......

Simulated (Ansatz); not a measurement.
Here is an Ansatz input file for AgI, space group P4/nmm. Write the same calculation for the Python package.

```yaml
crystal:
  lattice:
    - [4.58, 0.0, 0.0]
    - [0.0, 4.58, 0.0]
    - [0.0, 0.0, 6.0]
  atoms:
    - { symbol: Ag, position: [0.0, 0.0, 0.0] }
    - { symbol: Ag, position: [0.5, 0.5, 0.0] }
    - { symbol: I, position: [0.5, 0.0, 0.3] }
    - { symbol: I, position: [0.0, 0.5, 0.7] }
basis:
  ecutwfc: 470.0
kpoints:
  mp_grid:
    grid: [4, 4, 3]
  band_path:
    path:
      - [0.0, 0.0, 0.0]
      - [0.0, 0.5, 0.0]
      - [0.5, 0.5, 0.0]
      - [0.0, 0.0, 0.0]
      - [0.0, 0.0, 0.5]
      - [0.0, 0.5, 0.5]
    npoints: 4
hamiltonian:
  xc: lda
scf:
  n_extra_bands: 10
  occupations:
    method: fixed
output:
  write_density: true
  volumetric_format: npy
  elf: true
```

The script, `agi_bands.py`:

......

▸ ASSIGNED TASK
Set down the full listing once more, exactly as written.

▸ EXERCISE ANSWER
Simulated (Ansatz); not a measurement.
Here is an Ansatz input file for AgI, space group P4/nmm. Write the same calculation for the Python package.

```yaml
crystal:
  lattice:
    - [4.58, 0.0, 0.0]
    - [0.0, 4.58, 0.0]
    - [0.0, 0.0, 6.0]
  atoms:
    - { symbol: Ag, position: [0.0, 0.0, 0.0] }
    - { symbol: Ag, position: [0.5, 0.5, 0.0] }
    - { symbol: I, position: [0.5, 0.0, 0.3] }
    - { symbol: I, position: [0.0, 0.5, 0.7] }
basis:
  ecutwfc: 470.0
kpoints:
  mp_grid:
    grid: [4, 4, 3]
  band_path:
    path:
      - [0.0, 0.0, 0.0]
      - [0.0, 0.5, 0.0]
      - [0.5, 0.5, 0.0]
      - [0.0, 0.0, 0.0]
      - [0.0, 0.0, 0.5]
      - [0.0, 0.5, 0.5]
    npoints: 4
hamiltonian:
  xc: lda
scf:
  n_extra_bands: 10
  occupations:
    method: fixed
output:
  write_density: true
  volumetric_format: npy
  elf: true
```

The script, `agi_bands.py`:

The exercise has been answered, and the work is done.